*Task item*
Please repeat the lines below, exactly and only, from the one that holds "# CdAg in VASP: notebook" through the one that holds "### 2 Electric".

*Data for analysis*
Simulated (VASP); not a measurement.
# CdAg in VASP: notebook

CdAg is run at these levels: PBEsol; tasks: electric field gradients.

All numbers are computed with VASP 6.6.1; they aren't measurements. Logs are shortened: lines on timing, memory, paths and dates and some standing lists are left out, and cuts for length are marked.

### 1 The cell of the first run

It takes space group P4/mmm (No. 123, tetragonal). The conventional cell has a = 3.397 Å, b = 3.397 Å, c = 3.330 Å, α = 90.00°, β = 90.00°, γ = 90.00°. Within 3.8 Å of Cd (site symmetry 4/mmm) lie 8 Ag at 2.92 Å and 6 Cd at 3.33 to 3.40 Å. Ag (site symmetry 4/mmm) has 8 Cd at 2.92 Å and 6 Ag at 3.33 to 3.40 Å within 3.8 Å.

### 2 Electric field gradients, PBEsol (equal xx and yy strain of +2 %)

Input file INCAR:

*Task result*
# CdAg in VASP: notebook

CdAg is run at these levels: PBEsol; tasks: electric field gradients.

All numbers are computed with VASP 6.6.1; they aren't measurements. Logs are shortened: lines on timing, memory, paths and dates and some standing lists are left out, and cuts for length are marked.

### 1 The cell of the first run

It takes space group P4/mmm (No. 123, tetragonal). The conventional cell has a = 3.397 Å, b = 3.397 Å, c = 3.330 Å, α = 90.00°, β = 90.00°, γ = 90.00°. Within 3.8 Å of Cd (site symmetry 4/mmm) lie 8 Ag at 2.92 Å and 6 Cd at 3.33 to 3.40 Å. Ag (site symmetry 4/mmm) has 8 Cd at 2.92 Å and 6 Ag at 3.33 to 3.40 Å within 3.8 Å.

### 2 Electric field gradients, PBEsol (equal xx and yy strain of +2 %)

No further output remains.